▶ [Record set]:
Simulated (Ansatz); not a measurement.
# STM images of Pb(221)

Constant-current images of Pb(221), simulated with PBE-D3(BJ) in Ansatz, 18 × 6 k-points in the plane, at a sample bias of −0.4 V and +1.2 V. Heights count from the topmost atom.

▶ [Task item]: Exact transcription of the listing is needed, with no line left out.

▶ [Worked solution]:
Simulated (Ansatz); not a measurement.
# STM images of Pb(221)

Constant-current images of Pb(221), simulated with PBE-D3(BJ) in Ansatz, 18 × 6 k-points in the plane, at a sample bias of −0.4 V and +1.2 V. Heights count from the topmost atom.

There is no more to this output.